[Assignment] The listing is to be reproduced in full, with no character altered.

[Dataset]
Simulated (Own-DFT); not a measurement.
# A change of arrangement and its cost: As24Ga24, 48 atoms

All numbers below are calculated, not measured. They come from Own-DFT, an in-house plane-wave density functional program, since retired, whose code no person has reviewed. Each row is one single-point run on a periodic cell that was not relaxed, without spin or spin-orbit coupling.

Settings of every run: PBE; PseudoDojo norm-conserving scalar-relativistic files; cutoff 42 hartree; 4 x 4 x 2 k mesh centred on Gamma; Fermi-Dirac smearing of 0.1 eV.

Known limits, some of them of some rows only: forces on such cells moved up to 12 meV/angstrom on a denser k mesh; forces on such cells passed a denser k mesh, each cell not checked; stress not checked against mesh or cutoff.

[Response area]
Simulated (Own-DFT); not a measurement.
# A change of arrangement and its cost: As24Ga24, 48 atoms

All numbers below are calculated, not measured. They come from Own-DFT, an in-house plane-wave density functional program, since retired, whose code no person has reviewed. Each row is one single-point run on a periodic cell that was not relaxed, without spin or spin-orbit coupling.

Settings of every run: PBE; PseudoDojo norm-conserving scalar-relativistic files; cutoff 42 hartree; 4 x 4 x 2 k mesh centred on Gamma; Fermi-Dirac smearing of 0.1 eV.

Known limits, some of them of some rows only: forces on such cells moved up to 12 meV/angstrom on a denser k mesh; forces on such cells passed a denser k mesh, each cell not checked; stress not checked against mesh or cutoff.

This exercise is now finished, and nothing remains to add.